**Stored data**:
● ● ● ● ● ● ●

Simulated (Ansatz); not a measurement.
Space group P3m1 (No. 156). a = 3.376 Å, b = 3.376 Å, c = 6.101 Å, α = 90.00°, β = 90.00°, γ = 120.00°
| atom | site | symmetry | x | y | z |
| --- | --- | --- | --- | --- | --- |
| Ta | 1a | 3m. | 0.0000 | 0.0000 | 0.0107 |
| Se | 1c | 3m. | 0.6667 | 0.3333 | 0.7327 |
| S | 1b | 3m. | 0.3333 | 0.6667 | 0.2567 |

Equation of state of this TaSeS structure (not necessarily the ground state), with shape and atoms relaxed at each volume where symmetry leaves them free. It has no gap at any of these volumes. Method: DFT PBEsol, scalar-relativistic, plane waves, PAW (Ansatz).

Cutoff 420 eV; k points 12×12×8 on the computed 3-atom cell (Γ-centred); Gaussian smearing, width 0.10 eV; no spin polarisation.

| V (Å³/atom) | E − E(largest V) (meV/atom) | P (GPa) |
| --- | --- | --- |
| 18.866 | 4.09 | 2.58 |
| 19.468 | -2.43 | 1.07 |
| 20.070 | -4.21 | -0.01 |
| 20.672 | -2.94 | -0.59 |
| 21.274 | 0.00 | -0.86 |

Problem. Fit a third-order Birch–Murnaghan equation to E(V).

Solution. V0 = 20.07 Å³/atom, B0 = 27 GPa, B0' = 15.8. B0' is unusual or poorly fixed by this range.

● ● ● ● ● ● ●

**Assignment**: Each record above is to be returned verbatim.

**Expected answer**:
Simulated (Ansatz); not a measurement.
Space group P3m1 (No. 156). a = 3.376 Å, b = 3.376 Å, c = 6.101 Å, α = 90.00°, β = 90.00°, γ = 120.00°
| atom | site | symmetry | x | y | z |
| --- | --- | --- | --- | --- | --- |
| Ta | 1a | 3m. | 0.0000 | 0.0000 | 0.0107 |
| Se | 1c | 3m. | 0.6667 | 0.3333 | 0.7327 |
| S | 1b | 3m. | 0.3333 | 0.6667 | 0.2567 |

Equation of state of this TaSeS structure (not necessarily the ground state), with shape and atoms relaxed at each volume where symmetry leaves them free. It has no gap at any of these volumes. Method: DFT PBEsol, scalar-relativistic, plane waves, PAW (Ansatz).

Cutoff 420 eV; k points 12×12×8 on the computed 3-atom cell (Γ-centred); Gaussian smearing, width 0.10 eV; no spin polarisation.

| V (Å³/atom) | E − E(largest V) (meV/atom) | P (GPa) |
| --- | --- | --- |
| 18.866 | 4.09 | 2.58 |
| 19.468 | -2.43 | 1.07 |
| 20.070 | -4.21 | -0.01 |
| 20.672 | -2.94 | -0.59 |
| 21.274 | 0.00 | -0.86 |

Problem. Fit a third-order Birch–Murnaghan equation to E(V).

Solution. V0 = 20.07 Å³/atom, B0 = 27 GPa, B0' = 15.8. B0' is unusual or poorly fixed by this range.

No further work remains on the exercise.